※

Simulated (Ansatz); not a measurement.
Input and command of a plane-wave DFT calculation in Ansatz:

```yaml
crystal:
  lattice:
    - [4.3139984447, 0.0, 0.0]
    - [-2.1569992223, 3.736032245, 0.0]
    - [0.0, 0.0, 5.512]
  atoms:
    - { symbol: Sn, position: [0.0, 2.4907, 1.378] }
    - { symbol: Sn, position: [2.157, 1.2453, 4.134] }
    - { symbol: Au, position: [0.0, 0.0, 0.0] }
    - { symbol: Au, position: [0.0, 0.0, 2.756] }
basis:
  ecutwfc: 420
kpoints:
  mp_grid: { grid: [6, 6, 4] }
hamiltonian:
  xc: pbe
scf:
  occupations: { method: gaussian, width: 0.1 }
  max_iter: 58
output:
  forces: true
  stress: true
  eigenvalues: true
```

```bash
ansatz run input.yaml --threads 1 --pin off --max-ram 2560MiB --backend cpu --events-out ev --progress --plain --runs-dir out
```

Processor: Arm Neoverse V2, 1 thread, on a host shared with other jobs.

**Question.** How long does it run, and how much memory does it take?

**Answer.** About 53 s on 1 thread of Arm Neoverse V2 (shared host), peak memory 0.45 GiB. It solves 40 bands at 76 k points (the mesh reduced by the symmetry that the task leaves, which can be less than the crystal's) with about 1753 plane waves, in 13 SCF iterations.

※

Work instruction: Write out the data a second time, exactly the same.

Written answer:
Simulated (Ansatz); not a measurement.
Input and command of a plane-wave DFT calculation in Ansatz:

```yaml
crystal:
  lattice:
    - [4.3139984447, 0.0, 0.0]
    - [-2.1569992223, 3.736032245, 0.0]
    - [0.0, 0.0, 5.512]
  atoms:
    - { symbol: Sn, position: [0.0, 2.4907, 1.378] }
    - { symbol: Sn, position: [2.157, 1.2453, 4.134] }
    - { symbol: Au, position: [0.0, 0.0, 0.0] }
    - { symbol: Au, position: [0.0, 0.0, 2.756] }
basis:
  ecutwfc: 420
kpoints:
  mp_grid: { grid: [6, 6, 4] }
hamiltonian:
  xc: pbe
scf:
  occupations: { method: gaussian, width: 0.1 }
  max_iter: 58
output:
  forces: true
  stress: true
  eigenvalues: true
```

```bash
ansatz run input.yaml --threads 1 --pin off --max-ram 2560MiB --backend cpu --events-out ev --progress --plain --runs-dir out
```

Processor: Arm Neoverse V2, 1 thread, on a host shared with other jobs.

**Question.** How long does it run, and how much memory does it take?

**Answer.** About 53 s on 1 thread of Arm Neoverse V2 (shared host), peak memory 0.45 GiB. It solves 40 bands at 76 k points (the mesh reduced by the symmetry that the task leaves, which can be less than the crystal's) with about 1753 plane waves, in 13 SCF iterations.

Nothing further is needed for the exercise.